------

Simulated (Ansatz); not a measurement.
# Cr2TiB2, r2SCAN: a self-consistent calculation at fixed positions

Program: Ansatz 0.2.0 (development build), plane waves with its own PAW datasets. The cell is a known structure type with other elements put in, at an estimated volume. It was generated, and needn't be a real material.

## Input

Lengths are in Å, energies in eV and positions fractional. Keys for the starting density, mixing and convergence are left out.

------

* ACTIVITY *
Give all of the material again, exactly.

* EXERCISE RESPONSE *
Simulated (Ansatz); not a measurement.
# Cr2TiB2, r2SCAN: a self-consistent calculation at fixed positions

Program: Ansatz 0.2.0 (development build), plane waves with its own PAW datasets. The cell is a known structure type with other elements put in, at an estimated volume. It was generated, and needn't be a real material.

## Input

Lengths are in Å, energies in eV and positions fractional. Keys for the starting density, mixing and convergence are left out.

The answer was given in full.